→ **ASSIGNMENT**
Your reply should consist solely of the lines from the start of the material below through the line containing "What do zero-point", reproduced exactly.

→ **RECORD SET**
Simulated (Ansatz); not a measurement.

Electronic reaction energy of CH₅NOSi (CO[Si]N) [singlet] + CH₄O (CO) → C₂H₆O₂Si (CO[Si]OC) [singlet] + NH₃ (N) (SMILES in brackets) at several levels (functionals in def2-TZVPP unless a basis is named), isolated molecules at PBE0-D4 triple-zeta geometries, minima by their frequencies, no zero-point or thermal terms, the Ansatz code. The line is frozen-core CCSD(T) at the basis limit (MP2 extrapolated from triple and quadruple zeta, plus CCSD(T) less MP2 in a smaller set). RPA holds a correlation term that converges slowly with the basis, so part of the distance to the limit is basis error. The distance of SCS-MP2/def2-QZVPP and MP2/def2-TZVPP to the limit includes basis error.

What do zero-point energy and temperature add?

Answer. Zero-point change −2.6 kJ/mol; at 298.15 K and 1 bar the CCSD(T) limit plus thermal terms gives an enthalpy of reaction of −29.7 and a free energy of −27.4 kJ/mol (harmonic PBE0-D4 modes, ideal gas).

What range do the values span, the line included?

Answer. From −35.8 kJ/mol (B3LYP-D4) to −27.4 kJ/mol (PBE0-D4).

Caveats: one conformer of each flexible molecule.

→ **EXERCISE ANSWER**
Simulated (Ansatz); not a measurement.

Electronic reaction energy of CH₅NOSi (CO[Si]N) [singlet] + CH₄O (CO) → C₂H₆O₂Si (CO[Si]OC) [singlet] + NH₃ (N) (SMILES in brackets) at several levels (functionals in def2-TZVPP unless a basis is named), isolated molecules at PBE0-D4 triple-zeta geometries, minima by their frequencies, no zero-point or thermal terms, the Ansatz code. The line is frozen-core CCSD(T) at the basis limit (MP2 extrapolated from triple and quadruple zeta, plus CCSD(T) less MP2 in a smaller set). RPA holds a correlation term that converges slowly with the basis, so part of the distance to the limit is basis error. The distance of SCS-MP2/def2-QZVPP and MP2/def2-TZVPP to the limit includes basis error.

What do zero-point energy and temperature add?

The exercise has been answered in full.